- WORK ITEM -
Exactness is required. Restate every entry as written.

- GIVEN DATA -
★ ★ ★
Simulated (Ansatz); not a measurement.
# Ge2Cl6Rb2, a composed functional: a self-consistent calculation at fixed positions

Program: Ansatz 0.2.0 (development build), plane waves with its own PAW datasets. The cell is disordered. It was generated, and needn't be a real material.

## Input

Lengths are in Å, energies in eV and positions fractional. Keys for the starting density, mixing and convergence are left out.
★ ★ ★

- TASK OUTPUT -
Simulated (Ansatz); not a measurement.
# Ge2Cl6Rb2, a composed functional: a self-consistent calculation at fixed positions

Program: Ansatz 0.2.0 (development build), plane waves with its own PAW datasets. The cell is disordered. It was generated, and needn't be a real material.

## Input

Lengths are in Å, energies in eV and positions fractional. Keys for the starting density, mixing and convergence are left out.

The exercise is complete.